▸ **ASSIGNMENT**
Keep only the lines from the start of the data through the line containing "0.61 | -0.001 |", and output them exactly.

▸ **EXTRACTED DATA**
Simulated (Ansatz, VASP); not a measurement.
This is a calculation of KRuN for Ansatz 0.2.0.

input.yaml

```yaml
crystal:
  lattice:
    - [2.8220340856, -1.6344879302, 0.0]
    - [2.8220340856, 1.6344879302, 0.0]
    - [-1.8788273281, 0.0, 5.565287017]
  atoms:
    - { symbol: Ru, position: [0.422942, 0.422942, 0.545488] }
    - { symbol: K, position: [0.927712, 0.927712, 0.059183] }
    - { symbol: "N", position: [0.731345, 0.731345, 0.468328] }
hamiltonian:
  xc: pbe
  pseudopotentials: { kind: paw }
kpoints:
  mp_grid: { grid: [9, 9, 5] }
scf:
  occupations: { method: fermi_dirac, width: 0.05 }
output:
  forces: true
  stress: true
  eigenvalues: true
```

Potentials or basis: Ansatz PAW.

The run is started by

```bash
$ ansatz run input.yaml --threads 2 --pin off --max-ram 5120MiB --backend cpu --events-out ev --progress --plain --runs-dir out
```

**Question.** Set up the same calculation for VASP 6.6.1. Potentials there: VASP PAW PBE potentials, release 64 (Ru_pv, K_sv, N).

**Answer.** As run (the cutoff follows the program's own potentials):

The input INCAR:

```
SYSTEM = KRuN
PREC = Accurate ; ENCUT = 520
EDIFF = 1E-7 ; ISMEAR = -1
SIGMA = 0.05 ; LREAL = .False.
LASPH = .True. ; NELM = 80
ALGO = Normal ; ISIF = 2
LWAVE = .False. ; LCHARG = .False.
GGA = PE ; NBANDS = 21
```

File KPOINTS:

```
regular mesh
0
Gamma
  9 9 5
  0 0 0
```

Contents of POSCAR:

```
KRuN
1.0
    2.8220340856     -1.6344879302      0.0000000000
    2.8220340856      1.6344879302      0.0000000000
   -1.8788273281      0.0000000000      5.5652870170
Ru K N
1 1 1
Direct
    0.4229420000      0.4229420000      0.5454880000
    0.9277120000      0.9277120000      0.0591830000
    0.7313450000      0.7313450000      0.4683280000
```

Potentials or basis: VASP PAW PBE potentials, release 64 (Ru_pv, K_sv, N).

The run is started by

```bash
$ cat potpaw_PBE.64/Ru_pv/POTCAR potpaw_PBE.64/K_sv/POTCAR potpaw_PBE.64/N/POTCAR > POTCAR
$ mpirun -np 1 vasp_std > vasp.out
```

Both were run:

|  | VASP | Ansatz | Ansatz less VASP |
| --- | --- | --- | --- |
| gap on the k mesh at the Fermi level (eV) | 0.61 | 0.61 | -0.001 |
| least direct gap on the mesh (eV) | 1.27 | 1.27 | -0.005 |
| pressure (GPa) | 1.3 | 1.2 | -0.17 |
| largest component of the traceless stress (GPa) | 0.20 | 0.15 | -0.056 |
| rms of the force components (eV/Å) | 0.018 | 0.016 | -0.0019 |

▸ **REPLY**
Simulated (Ansatz, VASP); not a measurement.
This is a calculation of KRuN for Ansatz 0.2.0.

input.yaml

```yaml
crystal:
  lattice:
    - [2.8220340856, -1.6344879302, 0.0]
    - [2.8220340856, 1.6344879302, 0.0]
    - [-1.8788273281, 0.0, 5.565287017]
  atoms:
    - { symbol: Ru, position: [0.422942, 0.422942, 0.545488] }
    - { symbol: K, position: [0.927712, 0.927712, 0.059183] }
    - { symbol: "N", position: [0.731345, 0.731345, 0.468328] }
hamiltonian:
  xc: pbe
  pseudopotentials: { kind: paw }
kpoints:
  mp_grid: { grid: [9, 9, 5] }
scf:
  occupations: { method: fermi_dirac, width: 0.05 }
output:
  forces: true
  stress: true
  eigenvalues: true
```

Potentials or basis: Ansatz PAW.

The run is started by

```bash
$ ansatz run input.yaml --threads 2 --pin off --max-ram 5120MiB --backend cpu --events-out ev --progress --plain --runs-dir out
```

**Question.** Set up the same calculation for VASP 6.6.1. Potentials there: VASP PAW PBE potentials, release 64 (Ru_pv, K_sv, N).

**Answer.** As run (the cutoff follows the program's own potentials):

The input INCAR:

```
SYSTEM = KRuN
PREC = Accurate ; ENCUT = 520
EDIFF = 1E-7 ; ISMEAR = -1
SIGMA = 0.05 ; LREAL = .False.
LASPH = .True. ; NELM = 80
ALGO = Normal ; ISIF = 2
LWAVE = .False. ; LCHARG = .False.
GGA = PE ; NBANDS = 21
```

File KPOINTS:

```
regular mesh
0
Gamma
  9 9 5
  0 0 0
```

Contents of POSCAR:

```
KRuN
1.0
    2.8220340856     -1.6344879302      0.0000000000
    2.8220340856      1.6344879302      0.0000000000
   -1.8788273281      0.0000000000      5.5652870170
Ru K N
1 1 1
Direct
    0.4229420000      0.4229420000      0.5454880000
    0.9277120000      0.9277120000      0.0591830000
    0.7313450000      0.7313450000      0.4683280000
```

Potentials or basis: VASP PAW PBE potentials, release 64 (Ru_pv, K_sv, N).

The run is started by

```bash
$ cat potpaw_PBE.64/Ru_pv/POTCAR potpaw_PBE.64/K_sv/POTCAR potpaw_PBE.64/N/POTCAR > POTCAR
$ mpirun -np 1 vasp_std > vasp.out
```

Both were run:

|  | VASP | Ansatz | Ansatz less VASP |
| --- | --- | --- | --- |
| gap on the k mesh at the Fermi level (eV) | 0.61 | 0.61 | -0.001 |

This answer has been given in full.